+---+
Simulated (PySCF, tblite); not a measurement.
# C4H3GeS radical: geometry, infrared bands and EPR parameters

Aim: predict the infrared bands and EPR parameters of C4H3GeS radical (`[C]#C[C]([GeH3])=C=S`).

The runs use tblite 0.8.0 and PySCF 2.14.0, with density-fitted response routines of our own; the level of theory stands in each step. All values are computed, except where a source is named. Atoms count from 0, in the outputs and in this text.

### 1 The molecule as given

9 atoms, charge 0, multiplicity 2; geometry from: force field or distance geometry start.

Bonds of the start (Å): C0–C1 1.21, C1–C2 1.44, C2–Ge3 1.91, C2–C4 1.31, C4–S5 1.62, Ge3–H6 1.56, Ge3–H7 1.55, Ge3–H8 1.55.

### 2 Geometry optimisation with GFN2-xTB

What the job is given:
+---+

| WORK ITEM |
So that nothing is lost, return the listing exactly and completely.

| WRITTEN REPLY |
Simulated (PySCF, tblite); not a measurement.
# C4H3GeS radical: geometry, infrared bands and EPR parameters

Aim: predict the infrared bands and EPR parameters of C4H3GeS radical (`[C]#C[C]([GeH3])=C=S`).

The runs use tblite 0.8.0 and PySCF 2.14.0, with density-fitted response routines of our own; the level of theory stands in each step. All values are computed, except where a source is named. Atoms count from 0, in the outputs and in this text.

### 1 The molecule as given

9 atoms, charge 0, multiplicity 2; geometry from: force field or distance geometry start.

Bonds of the start (Å): C0–C1 1.21, C1–C2 1.44, C2–Ge3 1.91, C2–C4 1.31, C4–S5 1.62, Ge3–H6 1.56, Ge3–H7 1.55, Ge3–H8 1.55.

### 2 Geometry optimisation with GFN2-xTB

What the job is given:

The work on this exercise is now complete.